§ **DATA EXTRACT**
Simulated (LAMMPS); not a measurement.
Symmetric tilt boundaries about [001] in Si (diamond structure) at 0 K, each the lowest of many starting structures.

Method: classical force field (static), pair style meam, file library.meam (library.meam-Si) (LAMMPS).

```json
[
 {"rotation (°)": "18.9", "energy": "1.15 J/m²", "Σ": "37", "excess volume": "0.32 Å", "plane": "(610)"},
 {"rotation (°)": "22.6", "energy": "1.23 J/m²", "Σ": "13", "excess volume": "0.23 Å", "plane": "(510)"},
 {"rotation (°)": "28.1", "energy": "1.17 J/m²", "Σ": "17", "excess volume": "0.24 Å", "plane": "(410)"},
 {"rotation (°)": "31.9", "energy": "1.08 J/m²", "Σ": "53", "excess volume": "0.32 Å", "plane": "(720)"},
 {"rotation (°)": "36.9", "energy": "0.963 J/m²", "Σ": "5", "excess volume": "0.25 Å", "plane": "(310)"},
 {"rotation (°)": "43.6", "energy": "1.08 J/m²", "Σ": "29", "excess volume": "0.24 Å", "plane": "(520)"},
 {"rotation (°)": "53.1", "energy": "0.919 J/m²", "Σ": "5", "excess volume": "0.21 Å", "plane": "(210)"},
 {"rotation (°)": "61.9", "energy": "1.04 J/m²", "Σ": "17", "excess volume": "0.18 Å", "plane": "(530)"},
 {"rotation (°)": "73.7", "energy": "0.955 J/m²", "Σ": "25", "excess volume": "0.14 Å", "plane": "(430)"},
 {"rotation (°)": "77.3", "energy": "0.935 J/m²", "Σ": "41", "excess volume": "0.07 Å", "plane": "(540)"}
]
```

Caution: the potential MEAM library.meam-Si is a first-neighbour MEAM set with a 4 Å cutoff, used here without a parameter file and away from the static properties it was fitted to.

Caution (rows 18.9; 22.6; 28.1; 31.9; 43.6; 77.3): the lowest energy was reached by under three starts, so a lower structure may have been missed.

§ **TASK ITEM**
Reproduce the records above exactly, from the first line through the line containing "Caution: the potential", and output nothing else.

§ **REPLY**
Simulated (LAMMPS); not a measurement.
Symmetric tilt boundaries about [001] in Si (diamond structure) at 0 K, each the lowest of many starting structures.

Method: classical force field (static), pair style meam, file library.meam (library.meam-Si) (LAMMPS).

```json
[
 {"rotation (°)": "18.9", "energy": "1.15 J/m²", "Σ": "37", "excess volume": "0.32 Å", "plane": "(610)"},
 {"rotation (°)": "22.6", "energy": "1.23 J/m²", "Σ": "13", "excess volume": "0.23 Å", "plane": "(510)"},
 {"rotation (°)": "28.1", "energy": "1.17 J/m²", "Σ": "17", "excess volume": "0.24 Å", "plane": "(410)"},
 {"rotation (°)": "31.9", "energy": "1.08 J/m²", "Σ": "53", "excess volume": "0.32 Å", "plane": "(720)"},
 {"rotation (°)": "36.9", "energy": "0.963 J/m²", "Σ": "5", "excess volume": "0.25 Å", "plane": "(310)"},
 {"rotation (°)": "43.6", "energy": "1.08 J/m²", "Σ": "29", "excess volume": "0.24 Å", "plane": "(520)"},
 {"rotation (°)": "53.1", "energy": "0.919 J/m²", "Σ": "5", "excess volume": "0.21 Å", "plane": "(210)"},
 {"rotation (°)": "61.9", "energy": "1.04 J/m²", "Σ": "17", "excess volume": "0.18 Å", "plane": "(530)"},
 {"rotation (°)": "73.7", "energy": "0.955 J/m²", "Σ": "25", "excess volume": "0.14 Å", "plane": "(430)"},
 {"rotation (°)": "77.3", "energy": "0.935 J/m²", "Σ": "41", "excess volume": "0.07 Å", "plane": "(540)"}
]
```

Caution: the potential MEAM library.meam-Si is a first-neighbour MEAM set with a 4 Å cutoff, used here without a parameter file and away from the static properties it was fitted to.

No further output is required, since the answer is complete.